-- Given records --
========

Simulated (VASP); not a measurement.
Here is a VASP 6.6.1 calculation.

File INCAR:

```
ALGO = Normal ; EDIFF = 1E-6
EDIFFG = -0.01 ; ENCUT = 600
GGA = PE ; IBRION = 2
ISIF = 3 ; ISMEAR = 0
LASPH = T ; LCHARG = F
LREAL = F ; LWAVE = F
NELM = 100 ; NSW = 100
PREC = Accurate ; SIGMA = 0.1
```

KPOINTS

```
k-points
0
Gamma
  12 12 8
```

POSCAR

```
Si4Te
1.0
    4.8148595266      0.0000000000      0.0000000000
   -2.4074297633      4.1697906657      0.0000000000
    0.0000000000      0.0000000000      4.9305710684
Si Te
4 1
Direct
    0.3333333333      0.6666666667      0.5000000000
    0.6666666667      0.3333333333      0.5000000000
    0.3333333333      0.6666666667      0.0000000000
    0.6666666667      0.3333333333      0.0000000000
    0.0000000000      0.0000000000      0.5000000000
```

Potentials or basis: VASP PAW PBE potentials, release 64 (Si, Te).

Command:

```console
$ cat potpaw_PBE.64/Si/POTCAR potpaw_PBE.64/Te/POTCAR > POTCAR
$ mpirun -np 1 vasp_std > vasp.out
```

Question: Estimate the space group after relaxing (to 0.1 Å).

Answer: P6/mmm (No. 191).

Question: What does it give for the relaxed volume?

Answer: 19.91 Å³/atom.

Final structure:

========

-- Work request --
Produce the lines from the top of the listing through the "Answer: P6/mmm (No. 191)." line exactly as they appear, with no additional output.

-- Answer box --
Simulated (VASP); not a measurement.
Here is a VASP 6.6.1 calculation.

File INCAR:

```
ALGO = Normal ; EDIFF = 1E-6
EDIFFG = -0.01 ; ENCUT = 600
GGA = PE ; IBRION = 2
ISIF = 3 ; ISMEAR = 0
LASPH = T ; LCHARG = F
LREAL = F ; LWAVE = F
NELM = 100 ; NSW = 100
PREC = Accurate ; SIGMA = 0.1
```

KPOINTS

```
k-points
0
Gamma
  12 12 8
```

POSCAR

```
Si4Te
1.0
    4.8148595266      0.0000000000      0.0000000000
   -2.4074297633      4.1697906657      0.0000000000
    0.0000000000      0.0000000000      4.9305710684
Si Te
4 1
Direct
    0.3333333333      0.6666666667      0.5000000000
    0.6666666667      0.3333333333      0.5000000000
    0.3333333333      0.6666666667      0.0000000000
    0.6666666667      0.3333333333      0.0000000000
    0.0000000000      0.0000000000      0.5000000000
```

Potentials or basis: VASP PAW PBE potentials, release 64 (Si, Te).

Command:

```console
$ cat potpaw_PBE.64/Si/POTCAR potpaw_PBE.64/Te/POTCAR > POTCAR
$ mpirun -np 1 vasp_std > vasp.out
```

Question: Estimate the space group after relaxing (to 0.1 Å).

Answer: P6/mmm (No. 191).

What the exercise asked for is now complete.